**Assigned task:**
Among the lines below, a stretch begins at the one with "The cell's shortest repeat is 8.5 Å." and ends at the one with "The atoms start". Repeat that stretch exactly, ends included.

┄┄┄┄┄┄┄┄┄┄┄┄┄┄┄┄┄┄┄┄
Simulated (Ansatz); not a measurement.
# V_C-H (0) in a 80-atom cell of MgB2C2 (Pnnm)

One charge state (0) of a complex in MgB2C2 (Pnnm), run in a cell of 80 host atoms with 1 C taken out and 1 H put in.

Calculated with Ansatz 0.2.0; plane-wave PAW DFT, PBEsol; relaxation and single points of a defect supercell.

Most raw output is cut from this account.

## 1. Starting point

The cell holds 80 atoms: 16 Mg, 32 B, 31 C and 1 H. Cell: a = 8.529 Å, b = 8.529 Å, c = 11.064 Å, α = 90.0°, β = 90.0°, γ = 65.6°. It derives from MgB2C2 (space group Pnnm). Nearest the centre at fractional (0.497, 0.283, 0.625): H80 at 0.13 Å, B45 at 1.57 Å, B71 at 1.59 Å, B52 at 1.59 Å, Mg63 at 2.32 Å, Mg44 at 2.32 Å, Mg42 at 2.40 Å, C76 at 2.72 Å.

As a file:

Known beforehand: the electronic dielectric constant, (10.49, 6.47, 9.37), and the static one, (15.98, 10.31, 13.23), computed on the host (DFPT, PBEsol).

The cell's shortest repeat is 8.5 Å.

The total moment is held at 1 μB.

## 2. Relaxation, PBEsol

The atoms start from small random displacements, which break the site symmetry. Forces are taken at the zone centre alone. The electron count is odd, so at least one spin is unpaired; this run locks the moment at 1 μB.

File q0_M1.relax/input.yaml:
┄┄┄┄┄┄┄┄┄┄┄┄┄┄┄┄┄┄┄┄

**Task answer:**
The cell's shortest repeat is 8.5 Å.

The total moment is held at 1 μB.

## 2. Relaxation, PBEsol

The atoms start from small random displacements, which break the site symmetry. Forces are taken at the zone centre alone. The electron count is odd, so at least one spin is unpaired; this run locks the moment at 1 μB.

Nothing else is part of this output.